- _BRIEF_:
Keeping every word the same, return the listing from its first line until the line holding "Computed with Ansatz" has been returned as well.

- _DATA FOR ANALYSIS_:
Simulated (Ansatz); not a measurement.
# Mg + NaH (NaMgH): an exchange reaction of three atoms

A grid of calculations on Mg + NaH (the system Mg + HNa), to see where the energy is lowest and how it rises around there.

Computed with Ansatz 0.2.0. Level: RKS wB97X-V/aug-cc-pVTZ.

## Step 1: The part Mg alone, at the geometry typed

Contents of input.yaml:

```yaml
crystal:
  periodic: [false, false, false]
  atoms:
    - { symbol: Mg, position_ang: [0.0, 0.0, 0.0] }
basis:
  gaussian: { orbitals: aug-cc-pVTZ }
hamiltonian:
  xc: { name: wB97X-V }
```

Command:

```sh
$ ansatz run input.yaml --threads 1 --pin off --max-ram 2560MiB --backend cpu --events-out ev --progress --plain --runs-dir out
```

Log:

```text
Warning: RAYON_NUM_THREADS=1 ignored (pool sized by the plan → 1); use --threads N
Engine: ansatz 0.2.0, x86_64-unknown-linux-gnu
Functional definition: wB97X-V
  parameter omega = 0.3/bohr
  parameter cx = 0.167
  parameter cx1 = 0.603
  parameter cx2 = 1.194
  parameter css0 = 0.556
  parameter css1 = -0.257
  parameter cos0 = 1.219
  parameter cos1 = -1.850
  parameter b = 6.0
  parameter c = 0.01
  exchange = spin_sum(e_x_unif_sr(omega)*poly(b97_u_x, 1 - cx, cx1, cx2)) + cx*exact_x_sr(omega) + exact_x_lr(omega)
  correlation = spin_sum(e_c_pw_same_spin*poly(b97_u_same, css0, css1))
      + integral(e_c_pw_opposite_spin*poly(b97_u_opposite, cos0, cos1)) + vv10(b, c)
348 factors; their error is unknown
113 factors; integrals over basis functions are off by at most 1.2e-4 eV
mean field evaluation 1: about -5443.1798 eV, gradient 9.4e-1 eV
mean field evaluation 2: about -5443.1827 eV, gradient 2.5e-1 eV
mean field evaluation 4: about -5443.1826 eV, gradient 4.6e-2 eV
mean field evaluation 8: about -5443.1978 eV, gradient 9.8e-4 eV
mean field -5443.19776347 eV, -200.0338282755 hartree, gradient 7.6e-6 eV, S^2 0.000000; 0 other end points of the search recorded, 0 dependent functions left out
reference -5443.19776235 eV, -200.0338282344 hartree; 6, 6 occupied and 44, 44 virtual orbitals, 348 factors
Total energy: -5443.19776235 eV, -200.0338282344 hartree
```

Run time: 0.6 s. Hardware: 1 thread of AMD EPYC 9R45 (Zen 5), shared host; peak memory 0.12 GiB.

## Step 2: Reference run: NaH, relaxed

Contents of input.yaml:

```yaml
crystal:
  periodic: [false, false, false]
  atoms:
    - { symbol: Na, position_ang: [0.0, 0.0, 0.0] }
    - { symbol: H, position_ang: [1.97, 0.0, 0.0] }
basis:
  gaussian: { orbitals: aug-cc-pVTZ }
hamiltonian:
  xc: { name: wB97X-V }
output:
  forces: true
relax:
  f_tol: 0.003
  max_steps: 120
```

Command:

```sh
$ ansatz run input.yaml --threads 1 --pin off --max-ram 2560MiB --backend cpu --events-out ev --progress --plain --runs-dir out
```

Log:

- _RESPONSE_:
Simulated (Ansatz); not a measurement.
# Mg + NaH (NaMgH): an exchange reaction of three atoms

A grid of calculations on Mg + NaH (the system Mg + HNa), to see where the energy is lowest and how it rises around there.

Computed with Ansatz 0.2.0. Level: RKS wB97X-V/aug-cc-pVTZ.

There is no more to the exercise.